----------

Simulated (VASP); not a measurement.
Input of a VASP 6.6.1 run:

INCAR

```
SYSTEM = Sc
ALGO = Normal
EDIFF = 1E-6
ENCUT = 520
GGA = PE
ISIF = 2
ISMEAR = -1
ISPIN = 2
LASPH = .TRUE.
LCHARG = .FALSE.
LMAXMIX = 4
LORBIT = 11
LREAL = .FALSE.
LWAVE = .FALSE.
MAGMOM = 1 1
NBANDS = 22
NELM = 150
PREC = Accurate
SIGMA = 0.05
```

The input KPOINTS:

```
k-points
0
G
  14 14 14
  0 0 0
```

----------

Assigned task: Print the material verbatim, all of it.

Written reply:
Simulated (VASP); not a measurement.
Input of a VASP 6.6.1 run:

INCAR

```
SYSTEM = Sc
ALGO = Normal
EDIFF = 1E-6
ENCUT = 520
GGA = PE
ISIF = 2
ISMEAR = -1
ISPIN = 2
LASPH = .TRUE.
LCHARG = .FALSE.
LMAXMIX = 4
LORBIT = 11
LREAL = .FALSE.
LWAVE = .FALSE.
MAGMOM = 1 1
NBANDS = 22
NELM = 150
PREC = Accurate
SIGMA = 0.05
```

The input KPOINTS:

```
k-points
0
G
  14 14 14
  0 0 0
```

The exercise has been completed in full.